Requirement
The expected output is a verbatim reprint of the lines from the beginning of the data that follows through the line that contains "Molecular dynamics of".

======== Dataset entries ========

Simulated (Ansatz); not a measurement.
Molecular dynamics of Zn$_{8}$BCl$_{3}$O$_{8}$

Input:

========

Exercise answer
Simulated (Ansatz); not a measurement.
Molecular dynamics of Zn$_{8}$BCl$_{3}$O$_{8}$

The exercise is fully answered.